Exercise ▸ Write out the whole listing exactly as it stands.

======
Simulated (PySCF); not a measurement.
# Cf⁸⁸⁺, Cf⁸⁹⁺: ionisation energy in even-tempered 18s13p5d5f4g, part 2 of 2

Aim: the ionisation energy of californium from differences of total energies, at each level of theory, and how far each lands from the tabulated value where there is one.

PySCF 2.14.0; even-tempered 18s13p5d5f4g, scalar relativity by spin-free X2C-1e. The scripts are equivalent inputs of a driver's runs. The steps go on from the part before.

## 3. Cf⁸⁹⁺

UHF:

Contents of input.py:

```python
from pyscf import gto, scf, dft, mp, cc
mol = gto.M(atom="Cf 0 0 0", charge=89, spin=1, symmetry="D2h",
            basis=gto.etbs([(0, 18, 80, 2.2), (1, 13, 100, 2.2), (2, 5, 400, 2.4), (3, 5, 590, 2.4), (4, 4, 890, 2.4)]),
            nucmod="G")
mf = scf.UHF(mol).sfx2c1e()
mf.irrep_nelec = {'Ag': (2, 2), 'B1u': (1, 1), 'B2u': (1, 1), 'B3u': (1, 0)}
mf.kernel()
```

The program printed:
======

Written answer ▸
Simulated (PySCF); not a measurement.
# Cf⁸⁸⁺, Cf⁸⁹⁺: ionisation energy in even-tempered 18s13p5d5f4g, part 2 of 2

Aim: the ionisation energy of californium from differences of total energies, at each level of theory, and how far each lands from the tabulated value where there is one.

PySCF 2.14.0; even-tempered 18s13p5d5f4g, scalar relativity by spin-free X2C-1e. The scripts are equivalent inputs of a driver's runs. The steps go on from the part before.

## 3. Cf⁸⁹⁺

UHF:

Contents of input.py:

```python
from pyscf import gto, scf, dft, mp, cc
mol = gto.M(atom="Cf 0 0 0", charge=89, spin=1, symmetry="D2h",
            basis=gto.etbs([(0, 18, 80, 2.2), (1, 13, 100, 2.2), (2, 5, 400, 2.4), (3, 5, 590, 2.4), (4, 4, 890, 2.4)]),
            nucmod="G")
mf = scf.UHF(mol).sfx2c1e()
mf.irrep_nelec = {'Ag': (2, 2), 'B1u': (1, 1), 'B2u': (1, 1), 'B3u': (1, 0)}
mf.kernel()
```

The program printed:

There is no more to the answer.